### Required action
What you produce should match the records exactly, line for line.

### Entries provided
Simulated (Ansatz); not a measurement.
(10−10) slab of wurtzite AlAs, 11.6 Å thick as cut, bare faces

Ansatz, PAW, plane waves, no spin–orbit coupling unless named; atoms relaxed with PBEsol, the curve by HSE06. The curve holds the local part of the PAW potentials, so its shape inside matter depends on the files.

### Exercise output
Simulated (Ansatz); not a measurement.
(10−10) slab of wurtzite AlAs, 11.6 Å thick as cut, bare faces

Ansatz, PAW, plane waves, no spin–orbit coupling unless named; atoms relaxed with PBEsol, the curve by HSE06. The curve holds the local part of the PAW potentials, so its shape inside matter depends on the files.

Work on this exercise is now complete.